■ **Work request**
Could you give the entries again, exactly as written?

------------------------------------------------------------------------

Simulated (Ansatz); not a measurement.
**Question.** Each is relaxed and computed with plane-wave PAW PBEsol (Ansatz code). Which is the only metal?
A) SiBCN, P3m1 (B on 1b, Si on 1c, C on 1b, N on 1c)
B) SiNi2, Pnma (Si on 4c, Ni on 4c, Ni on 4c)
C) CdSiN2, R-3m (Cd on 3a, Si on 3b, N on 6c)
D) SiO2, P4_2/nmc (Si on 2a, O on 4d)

------------------------------------------------------------------------

■ **Your solution**
Simulated (Ansatz); not a measurement.
**Question.** Each is relaxed and computed with plane-wave PAW PBEsol (Ansatz code). Which is the only metal?
A) SiBCN, P3m1 (B on 1b, Si on 1c, C on 1b, N on 1c)
B) SiNi2, Pnma (Si on 4c, Ni on 4c, Ni on 4c)
C) CdSiN2, R-3m (Cd on 3a, Si on 3b, N on 6c)
D) SiO2, P4_2/nmc (Si on 2a, O on 4d)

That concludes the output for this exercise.